★ ★ ★ ★ ★

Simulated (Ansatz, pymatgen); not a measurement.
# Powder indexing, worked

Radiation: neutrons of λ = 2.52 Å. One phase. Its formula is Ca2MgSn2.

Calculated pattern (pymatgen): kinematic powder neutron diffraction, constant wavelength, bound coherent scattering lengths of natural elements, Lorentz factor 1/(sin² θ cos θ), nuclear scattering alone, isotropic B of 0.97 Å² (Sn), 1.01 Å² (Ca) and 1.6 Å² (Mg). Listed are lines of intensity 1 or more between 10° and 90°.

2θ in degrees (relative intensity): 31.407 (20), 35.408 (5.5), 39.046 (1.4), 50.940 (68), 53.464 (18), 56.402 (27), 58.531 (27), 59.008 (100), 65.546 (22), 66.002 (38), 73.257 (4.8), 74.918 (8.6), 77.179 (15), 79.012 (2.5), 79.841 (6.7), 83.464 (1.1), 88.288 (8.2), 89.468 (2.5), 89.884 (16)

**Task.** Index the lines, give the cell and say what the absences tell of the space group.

★ ★ ★ ★ ★

ASSIGNMENT: Repeat every line of the material exactly.

TASK ANSWER:
Simulated (Ansatz, pymatgen); not a measurement.
# Powder indexing, worked

Radiation: neutrons of λ = 2.52 Å. One phase. Its formula is Ca2MgSn2.

Calculated pattern (pymatgen): kinematic powder neutron diffraction, constant wavelength, bound coherent scattering lengths of natural elements, Lorentz factor 1/(sin² θ cos θ), nuclear scattering alone, isotropic B of 0.97 Å² (Sn), 1.01 Å² (Ca) and 1.6 Å² (Mg). Listed are lines of intensity 1 or more between 10° and 90°.

2θ in degrees (relative intensity): 31.407 (20), 35.408 (5.5), 39.046 (1.4), 50.940 (68), 53.464 (18), 56.402 (27), 58.531 (27), 59.008 (100), 65.546 (22), 66.002 (38), 73.257 (4.8), 74.918 (8.6), 77.179 (15), 79.012 (2.5), 79.841 (6.7), 83.464 (1.1), 88.288 (8.2), 89.468 (2.5), 89.884 (16)

**Task.** Index the lines, give the cell and say what the absences tell of the space group.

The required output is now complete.